Action item: Copy out the listing below so that each line matches exactly.

Supplied material:
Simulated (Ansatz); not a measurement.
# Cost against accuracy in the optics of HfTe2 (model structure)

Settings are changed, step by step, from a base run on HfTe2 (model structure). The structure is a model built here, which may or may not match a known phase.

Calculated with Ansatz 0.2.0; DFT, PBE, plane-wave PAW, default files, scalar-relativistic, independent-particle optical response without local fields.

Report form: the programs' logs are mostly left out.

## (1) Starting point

Exercise answer:
Simulated (Ansatz); not a measurement.
# Cost against accuracy in the optics of HfTe2 (model structure)

Settings are changed, step by step, from a base run on HfTe2 (model structure). The structure is a model built here, which may or may not match a known phase.

Calculated with Ansatz 0.2.0; DFT, PBE, plane-wave PAW, default files, scalar-relativistic, independent-particle optical response without local fields.

Report form: the programs' logs are mostly left out.

## (1) Starting point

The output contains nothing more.